▶ **Dataset excerpts**
********

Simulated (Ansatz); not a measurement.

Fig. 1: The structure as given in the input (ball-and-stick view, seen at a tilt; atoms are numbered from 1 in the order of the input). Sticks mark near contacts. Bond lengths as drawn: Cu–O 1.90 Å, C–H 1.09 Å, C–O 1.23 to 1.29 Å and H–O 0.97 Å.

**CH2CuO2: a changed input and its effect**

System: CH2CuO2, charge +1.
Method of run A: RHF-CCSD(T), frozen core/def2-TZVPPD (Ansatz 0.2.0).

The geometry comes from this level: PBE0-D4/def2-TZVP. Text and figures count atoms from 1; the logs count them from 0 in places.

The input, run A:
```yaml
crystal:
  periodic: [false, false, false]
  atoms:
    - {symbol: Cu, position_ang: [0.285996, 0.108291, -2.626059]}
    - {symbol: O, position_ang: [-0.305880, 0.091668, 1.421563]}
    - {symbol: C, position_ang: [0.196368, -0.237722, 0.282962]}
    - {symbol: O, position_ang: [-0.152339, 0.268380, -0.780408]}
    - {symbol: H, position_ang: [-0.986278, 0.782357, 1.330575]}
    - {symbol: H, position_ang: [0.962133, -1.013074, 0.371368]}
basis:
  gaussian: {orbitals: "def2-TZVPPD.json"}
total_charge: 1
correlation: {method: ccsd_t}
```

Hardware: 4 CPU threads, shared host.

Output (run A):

********

▶ **Assigned task**
Extract the lines above, from the first one through the one containing "Hardware: 4 CPU threads, shared host.", and return only those, unchanged.

▶ **Problem solution**
Simulated (Ansatz); not a measurement.

Fig. 1: The structure as given in the input (ball-and-stick view, seen at a tilt; atoms are numbered from 1 in the order of the input). Sticks mark near contacts. Bond lengths as drawn: Cu–O 1.90 Å, C–H 1.09 Å, C–O 1.23 to 1.29 Å and H–O 0.97 Å.

**CH2CuO2: a changed input and its effect**

System: CH2CuO2, charge +1.
Method of run A: RHF-CCSD(T), frozen core/def2-TZVPPD (Ansatz 0.2.0).

The geometry comes from this level: PBE0-D4/def2-TZVP. Text and figures count atoms from 1; the logs count them from 0 in places.

The input, run A:
```yaml
crystal:
  periodic: [false, false, false]
  atoms:
    - {symbol: Cu, position_ang: [0.285996, 0.108291, -2.626059]}
    - {symbol: O, position_ang: [-0.305880, 0.091668, 1.421563]}
    - {symbol: C, position_ang: [0.196368, -0.237722, 0.282962]}
    - {symbol: O, position_ang: [-0.152339, 0.268380, -0.780408]}
    - {symbol: H, position_ang: [-0.986278, 0.782357, 1.330575]}
    - {symbol: H, position_ang: [0.962133, -1.013074, 0.371368]}
basis:
  gaussian: {orbitals: "def2-TZVPPD.json"}
total_charge: 1
correlation: {method: ccsd_t}
```

Hardware: 4 CPU threads, shared host.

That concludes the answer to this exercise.